WORK REQUEST
Take the entries below and retype them exactly.

INFORMATION PROVIDED
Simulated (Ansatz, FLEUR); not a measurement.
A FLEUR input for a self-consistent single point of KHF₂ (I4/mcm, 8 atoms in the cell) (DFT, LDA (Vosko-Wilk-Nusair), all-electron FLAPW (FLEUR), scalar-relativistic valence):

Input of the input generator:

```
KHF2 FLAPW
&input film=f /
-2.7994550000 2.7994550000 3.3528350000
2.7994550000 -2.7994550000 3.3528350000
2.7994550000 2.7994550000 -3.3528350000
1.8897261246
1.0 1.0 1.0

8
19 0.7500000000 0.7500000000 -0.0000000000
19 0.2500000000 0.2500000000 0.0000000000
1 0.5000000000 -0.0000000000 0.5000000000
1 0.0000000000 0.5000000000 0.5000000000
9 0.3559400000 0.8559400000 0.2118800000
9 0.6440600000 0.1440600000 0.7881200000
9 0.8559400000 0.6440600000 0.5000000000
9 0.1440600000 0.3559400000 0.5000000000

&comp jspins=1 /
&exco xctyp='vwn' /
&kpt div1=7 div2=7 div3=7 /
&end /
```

WORKED SOLUTION
Simulated (Ansatz, FLEUR); not a measurement.
A FLEUR input for a self-consistent single point of KHF₂ (I4/mcm, 8 atoms in the cell) (DFT, LDA (Vosko-Wilk-Nusair), all-electron FLAPW (FLEUR), scalar-relativistic valence):

Input of the input generator:

```
KHF2 FLAPW
&input film=f /
-2.7994550000 2.7994550000 3.3528350000
2.7994550000 -2.7994550000 3.3528350000
2.7994550000 2.7994550000 -3.3528350000
1.8897261246
1.0 1.0 1.0

8
19 0.7500000000 0.7500000000 -0.0000000000
19 0.2500000000 0.2500000000 0.0000000000
1 0.5000000000 -0.0000000000 0.5000000000
1 0.0000000000 0.5000000000 0.5000000000
9 0.3559400000 0.8559400000 0.2118800000
9 0.6440600000 0.1440600000 0.7881200000
9 0.8559400000 0.6440600000 0.5000000000
9 0.1440600000 0.3559400000 0.5000000000

&comp jspins=1 /
&exco xctyp='vwn' /
&kpt div1=7 div2=7 div3=7 /
&end /
```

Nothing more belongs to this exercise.